Source material —
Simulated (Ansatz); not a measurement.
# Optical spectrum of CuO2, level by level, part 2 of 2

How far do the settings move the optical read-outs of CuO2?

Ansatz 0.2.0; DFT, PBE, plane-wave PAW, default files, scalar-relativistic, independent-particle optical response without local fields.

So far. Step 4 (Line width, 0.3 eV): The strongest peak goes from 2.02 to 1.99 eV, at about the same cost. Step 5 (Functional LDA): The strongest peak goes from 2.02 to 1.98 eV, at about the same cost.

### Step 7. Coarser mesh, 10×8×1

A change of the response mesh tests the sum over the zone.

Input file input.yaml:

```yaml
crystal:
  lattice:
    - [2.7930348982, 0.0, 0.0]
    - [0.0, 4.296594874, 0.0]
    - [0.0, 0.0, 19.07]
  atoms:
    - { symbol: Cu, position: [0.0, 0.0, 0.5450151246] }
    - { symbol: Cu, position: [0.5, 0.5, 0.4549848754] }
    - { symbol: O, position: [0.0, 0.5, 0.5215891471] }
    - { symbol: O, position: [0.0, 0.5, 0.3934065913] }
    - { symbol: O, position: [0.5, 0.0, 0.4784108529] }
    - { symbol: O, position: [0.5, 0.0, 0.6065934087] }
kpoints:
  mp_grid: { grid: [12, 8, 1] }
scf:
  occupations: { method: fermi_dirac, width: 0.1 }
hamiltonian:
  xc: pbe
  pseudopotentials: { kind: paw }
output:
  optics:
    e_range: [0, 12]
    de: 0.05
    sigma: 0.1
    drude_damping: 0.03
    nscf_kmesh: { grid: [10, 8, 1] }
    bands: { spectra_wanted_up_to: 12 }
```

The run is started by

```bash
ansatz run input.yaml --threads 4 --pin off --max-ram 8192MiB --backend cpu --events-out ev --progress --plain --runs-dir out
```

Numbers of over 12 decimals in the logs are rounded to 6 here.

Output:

Requirement —
All that belongs in your answer is the stretch of entries above from the line with "The run is started by" through the line with "Numbers of over", printed exactly.

Task output —
The run is started by

```bash
ansatz run input.yaml --threads 4 --pin off --max-ram 8192MiB --backend cpu --events-out ev --progress --plain --runs-dir out
```

Numbers of over 12 decimals in the logs are rounded to 6 here.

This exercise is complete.